# [WORK INSTRUCTION]
Repeat back every line of the data, exactly.

# [RECORD EXCERPTS]
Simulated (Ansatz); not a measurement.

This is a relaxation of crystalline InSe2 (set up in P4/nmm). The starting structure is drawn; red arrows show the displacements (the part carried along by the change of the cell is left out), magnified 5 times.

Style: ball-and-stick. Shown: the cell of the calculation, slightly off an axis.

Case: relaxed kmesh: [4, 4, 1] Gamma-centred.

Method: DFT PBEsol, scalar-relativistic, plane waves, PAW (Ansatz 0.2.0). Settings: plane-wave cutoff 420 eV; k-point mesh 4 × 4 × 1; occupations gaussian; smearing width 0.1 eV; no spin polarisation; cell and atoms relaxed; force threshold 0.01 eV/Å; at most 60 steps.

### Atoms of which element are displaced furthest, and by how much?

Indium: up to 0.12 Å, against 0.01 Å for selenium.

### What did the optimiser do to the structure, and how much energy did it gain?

# [EXPECTED ANSWER]
Simulated (Ansatz); not a measurement.

This is a relaxation of crystalline InSe2 (set up in P4/nmm). The starting structure is drawn; red arrows show the displacements (the part carried along by the change of the cell is left out), magnified 5 times.

Style: ball-and-stick. Shown: the cell of the calculation, slightly off an axis.

Case: relaxed kmesh: [4, 4, 1] Gamma-centred.

Method: DFT PBEsol, scalar-relativistic, plane waves, PAW (Ansatz 0.2.0). Settings: plane-wave cutoff 420 eV; k-point mesh 4 × 4 × 1; occupations gaussian; smearing width 0.1 eV; no spin polarisation; cell and atoms relaxed; force threshold 0.01 eV/Å; at most 60 steps.

### Atoms of which element are displaced furthest, and by how much?

Indium: up to 0.12 Å, against 0.01 Å for selenium.

### What did the optimiser do to the structure, and how much energy did it gain?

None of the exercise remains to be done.